Information »
☆ ☆ ☆ ☆ ☆

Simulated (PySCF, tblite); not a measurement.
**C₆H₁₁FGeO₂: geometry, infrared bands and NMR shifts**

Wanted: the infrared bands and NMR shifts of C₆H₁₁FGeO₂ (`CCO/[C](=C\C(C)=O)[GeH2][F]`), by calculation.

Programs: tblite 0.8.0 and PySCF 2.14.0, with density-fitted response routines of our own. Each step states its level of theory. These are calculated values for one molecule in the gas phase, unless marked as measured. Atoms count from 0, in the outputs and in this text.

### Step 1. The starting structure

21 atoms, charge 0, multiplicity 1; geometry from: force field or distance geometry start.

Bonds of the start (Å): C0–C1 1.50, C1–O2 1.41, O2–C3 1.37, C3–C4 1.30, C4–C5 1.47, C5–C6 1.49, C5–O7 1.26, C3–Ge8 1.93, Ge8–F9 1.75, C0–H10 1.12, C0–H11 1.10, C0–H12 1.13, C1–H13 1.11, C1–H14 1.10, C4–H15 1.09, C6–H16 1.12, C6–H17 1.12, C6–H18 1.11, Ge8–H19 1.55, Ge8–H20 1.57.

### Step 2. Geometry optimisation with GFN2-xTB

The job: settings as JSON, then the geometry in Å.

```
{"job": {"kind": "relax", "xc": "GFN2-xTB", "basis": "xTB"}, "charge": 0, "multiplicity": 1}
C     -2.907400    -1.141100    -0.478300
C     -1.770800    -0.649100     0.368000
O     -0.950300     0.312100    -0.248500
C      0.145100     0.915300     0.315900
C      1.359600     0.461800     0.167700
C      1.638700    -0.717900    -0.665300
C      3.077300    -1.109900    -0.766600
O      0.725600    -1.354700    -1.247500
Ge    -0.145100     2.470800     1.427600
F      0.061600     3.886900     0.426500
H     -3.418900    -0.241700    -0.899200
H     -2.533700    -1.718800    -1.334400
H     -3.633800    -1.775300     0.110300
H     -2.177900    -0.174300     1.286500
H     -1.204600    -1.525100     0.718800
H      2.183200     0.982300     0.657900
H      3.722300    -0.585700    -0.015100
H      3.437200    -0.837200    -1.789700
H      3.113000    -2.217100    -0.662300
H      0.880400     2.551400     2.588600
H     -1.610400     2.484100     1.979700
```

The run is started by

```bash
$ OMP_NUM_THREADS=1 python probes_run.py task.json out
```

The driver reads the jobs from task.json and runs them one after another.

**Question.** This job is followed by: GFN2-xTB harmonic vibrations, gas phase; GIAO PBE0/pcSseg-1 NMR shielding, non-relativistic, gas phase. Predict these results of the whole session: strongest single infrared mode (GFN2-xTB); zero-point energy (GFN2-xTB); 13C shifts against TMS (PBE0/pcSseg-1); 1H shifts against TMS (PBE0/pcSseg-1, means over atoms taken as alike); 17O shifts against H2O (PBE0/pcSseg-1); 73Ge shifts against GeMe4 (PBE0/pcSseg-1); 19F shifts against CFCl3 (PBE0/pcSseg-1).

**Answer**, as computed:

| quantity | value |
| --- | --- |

☆ ☆ ☆ ☆ ☆

Work instruction »
Looking at the entries above, can you reproduce exactly the lines from the one that holds "### Step 1. The starting structure" through the one that holds "21 atoms, charge", and only those?

Exercise output »
### Step 1. The starting structure

21 atoms, charge 0, multiplicity 1; geometry from: force field or distance geometry start.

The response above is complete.